(PROVIDED RECORDS Opens)

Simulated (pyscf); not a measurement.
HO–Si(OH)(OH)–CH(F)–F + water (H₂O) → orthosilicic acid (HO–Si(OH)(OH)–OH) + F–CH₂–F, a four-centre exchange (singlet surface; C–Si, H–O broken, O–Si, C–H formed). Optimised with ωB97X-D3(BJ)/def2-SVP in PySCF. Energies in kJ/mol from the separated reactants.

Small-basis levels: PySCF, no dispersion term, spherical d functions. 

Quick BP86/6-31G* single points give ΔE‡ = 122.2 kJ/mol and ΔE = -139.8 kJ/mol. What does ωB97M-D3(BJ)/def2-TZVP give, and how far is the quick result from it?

(PROVIDED RECORDS Closes)

All lines in the listing above should be written out again exactly.

> _TASK OUTPUT_
Simulated (pyscf); not a measurement.
HO–Si(OH)(OH)–CH(F)–F + water (H₂O) → orthosilicic acid (HO–Si(OH)(OH)–OH) + F–CH₂–F, a four-centre exchange (singlet surface; C–Si, H–O broken, O–Si, C–H formed). Optimised with ωB97X-D3(BJ)/def2-SVP in PySCF. Energies in kJ/mol from the separated reactants.

Small-basis levels: PySCF, no dispersion term, spherical d functions. 

Quick BP86/6-31G* single points give ΔE‡ = 122.2 kJ/mol and ΔE = -139.8 kJ/mol. What does ωB97M-D3(BJ)/def2-TZVP give, and how far is the quick result from it?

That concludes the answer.